SUPPLIED MATERIAL:
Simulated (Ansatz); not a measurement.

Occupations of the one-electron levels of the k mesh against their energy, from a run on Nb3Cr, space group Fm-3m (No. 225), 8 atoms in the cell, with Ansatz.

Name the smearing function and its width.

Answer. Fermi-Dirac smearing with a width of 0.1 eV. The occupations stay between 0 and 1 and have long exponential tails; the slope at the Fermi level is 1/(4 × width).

REQUIREMENT: Reproduce all the records, exactly and in full.

RESPONSE AREA:
Simulated (Ansatz); not a measurement.

Occupations of the one-electron levels of the k mesh against their energy, from a run on Nb3Cr, space group Fm-3m (No. 225), 8 atoms in the cell, with Ansatz.

Name the smearing function and its width.

Answer. Fermi-Dirac smearing with a width of 0.1 eV. The occupations stay between 0 and 1 and have long exponential tails; the slope at the Fermi level is 1/(4 × width).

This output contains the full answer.